**Dataset records:**

++++++

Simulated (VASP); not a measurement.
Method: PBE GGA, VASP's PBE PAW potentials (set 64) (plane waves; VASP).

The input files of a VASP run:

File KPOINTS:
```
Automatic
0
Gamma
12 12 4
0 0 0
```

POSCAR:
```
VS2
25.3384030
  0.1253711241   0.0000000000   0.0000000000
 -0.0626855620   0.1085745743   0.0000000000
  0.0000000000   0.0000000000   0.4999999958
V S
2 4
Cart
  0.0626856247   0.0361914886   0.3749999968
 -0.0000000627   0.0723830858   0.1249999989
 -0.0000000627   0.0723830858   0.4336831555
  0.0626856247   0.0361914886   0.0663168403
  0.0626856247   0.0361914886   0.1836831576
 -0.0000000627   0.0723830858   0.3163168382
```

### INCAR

++++++

**Action item:**
Every line of the material must be returned exactly as it appears.

**Problem solution:**
Simulated (VASP); not a measurement.
Method: PBE GGA, VASP's PBE PAW potentials (set 64) (plane waves; VASP).

The input files of a VASP run:

File KPOINTS:
```
Automatic
0
Gamma
12 12 4
0 0 0
```

POSCAR:
```
VS2
25.3384030
  0.1253711241   0.0000000000   0.0000000000
 -0.0626855620   0.1085745743   0.0000000000
  0.0000000000   0.0000000000   0.4999999958
V S
2 4
Cart
  0.0626856247   0.0361914886   0.3749999968
 -0.0000000627   0.0723830858   0.1249999989
 -0.0000000627   0.0723830858   0.4336831555
  0.0626856247   0.0361914886   0.0663168403
  0.0626856247   0.0361914886   0.1836831576
 -0.0000000627   0.0723830858   0.3163168382
```

### INCAR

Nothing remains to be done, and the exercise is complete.